◆ Material supplied ◆
________

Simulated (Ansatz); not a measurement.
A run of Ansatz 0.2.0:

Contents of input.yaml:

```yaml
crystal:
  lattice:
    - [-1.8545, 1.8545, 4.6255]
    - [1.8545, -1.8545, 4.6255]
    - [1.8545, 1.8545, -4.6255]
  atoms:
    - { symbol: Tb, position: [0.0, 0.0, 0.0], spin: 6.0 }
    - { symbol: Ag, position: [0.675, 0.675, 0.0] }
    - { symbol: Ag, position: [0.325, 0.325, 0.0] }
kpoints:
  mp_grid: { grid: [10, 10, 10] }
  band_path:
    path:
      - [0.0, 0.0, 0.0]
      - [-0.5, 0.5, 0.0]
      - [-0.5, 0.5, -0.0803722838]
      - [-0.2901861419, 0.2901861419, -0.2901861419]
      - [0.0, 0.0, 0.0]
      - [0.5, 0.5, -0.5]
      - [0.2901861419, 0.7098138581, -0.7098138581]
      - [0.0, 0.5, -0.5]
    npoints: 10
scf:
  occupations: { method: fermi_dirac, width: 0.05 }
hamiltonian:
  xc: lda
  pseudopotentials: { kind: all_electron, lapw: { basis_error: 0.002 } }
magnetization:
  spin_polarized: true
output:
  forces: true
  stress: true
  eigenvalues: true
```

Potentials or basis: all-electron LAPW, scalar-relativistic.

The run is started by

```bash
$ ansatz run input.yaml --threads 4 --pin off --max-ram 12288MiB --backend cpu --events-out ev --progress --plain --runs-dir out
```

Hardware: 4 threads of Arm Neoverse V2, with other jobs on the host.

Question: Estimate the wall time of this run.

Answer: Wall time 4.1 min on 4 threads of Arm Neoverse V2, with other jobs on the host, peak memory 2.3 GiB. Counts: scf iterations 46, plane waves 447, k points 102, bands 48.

________

◆ Work order ◆
All that belongs in the answer is an exact copy of the lines from the start of the records above through the line with "Question: Estimate the wall time of this run.".

◆ Worked solution ◆
Simulated (Ansatz); not a measurement.
A run of Ansatz 0.2.0:

Contents of input.yaml:

```yaml
crystal:
  lattice:
    - [-1.8545, 1.8545, 4.6255]
    - [1.8545, -1.8545, 4.6255]
    - [1.8545, 1.8545, -4.6255]
  atoms:
    - { symbol: Tb, position: [0.0, 0.0, 0.0], spin: 6.0 }
    - { symbol: Ag, position: [0.675, 0.675, 0.0] }
    - { symbol: Ag, position: [0.325, 0.325, 0.0] }
kpoints:
  mp_grid: { grid: [10, 10, 10] }
  band_path:
    path:
      - [0.0, 0.0, 0.0]
      - [-0.5, 0.5, 0.0]
      - [-0.5, 0.5, -0.0803722838]
      - [-0.2901861419, 0.2901861419, -0.2901861419]
      - [0.0, 0.0, 0.0]
      - [0.5, 0.5, -0.5]
      - [0.2901861419, 0.7098138581, -0.7098138581]
      - [0.0, 0.5, -0.5]
    npoints: 10
scf:
  occupations: { method: fermi_dirac, width: 0.05 }
hamiltonian:
  xc: lda
  pseudopotentials: { kind: all_electron, lapw: { basis_error: 0.002 } }
magnetization:
  spin_polarized: true
output:
  forces: true
  stress: true
  eigenvalues: true
```

Potentials or basis: all-electron LAPW, scalar-relativistic.

The run is started by

```bash
$ ansatz run input.yaml --threads 4 --pin off --max-ram 12288MiB --backend cpu --events-out ev --progress --plain --runs-dir out
```

Hardware: 4 threads of Arm Neoverse V2, with other jobs on the host.

Question: Estimate the wall time of this run.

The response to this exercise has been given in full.